Exercise ▸ In the listing that follows, the range to quote begins at the line that has "# Band structure of AlN" and ends after the line that has "state?** At Γ."; quote it verbatim and add nothing.

Dataset ▸
^^^^^^^^^^^^^^^^
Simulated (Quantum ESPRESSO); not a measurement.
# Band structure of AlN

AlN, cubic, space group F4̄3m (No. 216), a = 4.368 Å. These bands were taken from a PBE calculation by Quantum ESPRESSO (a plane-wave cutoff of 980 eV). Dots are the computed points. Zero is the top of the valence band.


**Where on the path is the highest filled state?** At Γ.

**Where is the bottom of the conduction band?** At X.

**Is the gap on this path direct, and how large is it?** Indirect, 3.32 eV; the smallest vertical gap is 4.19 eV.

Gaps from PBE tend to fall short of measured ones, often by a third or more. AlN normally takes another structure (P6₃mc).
^^^^^^^^^^^^^^^^

Exercise result ▸
# Band structure of AlN

AlN, cubic, space group F4̄3m (No. 216), a = 4.368 Å. These bands were taken from a PBE calculation by Quantum ESPRESSO (a plane-wave cutoff of 980 eV). Dots are the computed points. Zero is the top of the valence band.


**Where on the path is the highest filled state?** At Γ.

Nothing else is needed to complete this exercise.